● **DATA TO EXAMINE**
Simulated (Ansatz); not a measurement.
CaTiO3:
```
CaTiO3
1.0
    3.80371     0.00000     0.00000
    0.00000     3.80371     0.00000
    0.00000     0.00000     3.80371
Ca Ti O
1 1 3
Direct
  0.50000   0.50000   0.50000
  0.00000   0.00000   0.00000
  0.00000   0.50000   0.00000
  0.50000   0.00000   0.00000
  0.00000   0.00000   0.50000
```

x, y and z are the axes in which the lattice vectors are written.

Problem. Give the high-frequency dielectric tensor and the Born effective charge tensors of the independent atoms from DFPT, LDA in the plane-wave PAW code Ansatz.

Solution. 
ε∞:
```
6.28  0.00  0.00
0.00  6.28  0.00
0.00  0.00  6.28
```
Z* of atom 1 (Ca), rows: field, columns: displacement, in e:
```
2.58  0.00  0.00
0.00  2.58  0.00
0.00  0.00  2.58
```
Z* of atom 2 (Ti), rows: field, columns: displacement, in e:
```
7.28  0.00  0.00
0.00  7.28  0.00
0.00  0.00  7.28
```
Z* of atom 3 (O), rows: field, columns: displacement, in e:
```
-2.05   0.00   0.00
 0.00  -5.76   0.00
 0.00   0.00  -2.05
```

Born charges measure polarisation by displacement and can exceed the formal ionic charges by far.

● **EXERCISE**
All entries given above are to be printed again exactly.

● **EXERCISE RESULT**
Simulated (Ansatz); not a measurement.
CaTiO3:
```
CaTiO3
1.0
    3.80371     0.00000     0.00000
    0.00000     3.80371     0.00000
    0.00000     0.00000     3.80371
Ca Ti O
1 1 3
Direct
  0.50000   0.50000   0.50000
  0.00000   0.00000   0.00000
  0.00000   0.50000   0.00000
  0.50000   0.00000   0.00000
  0.00000   0.00000   0.50000
```

x, y and z are the axes in which the lattice vectors are written.

Problem. Give the high-frequency dielectric tensor and the Born effective charge tensors of the independent atoms from DFPT, LDA in the plane-wave PAW code Ansatz.

Solution. 
ε∞:
```
6.28  0.00  0.00
0.00  6.28  0.00
0.00  0.00  6.28
```
Z* of atom 1 (Ca), rows: field, columns: displacement, in e:
```
2.58  0.00  0.00
0.00  2.58  0.00
0.00  0.00  2.58
```
Z* of atom 2 (Ti), rows: field, columns: displacement, in e:
```
7.28  0.00  0.00
0.00  7.28  0.00
0.00  0.00  7.28
```
Z* of atom 3 (O), rows: field, columns: displacement, in e:
```
-2.05   0.00   0.00
 0.00  -5.76   0.00
 0.00   0.00  -2.05
```

Born charges measure polarisation by displacement and can exceed the formal ionic charges by far.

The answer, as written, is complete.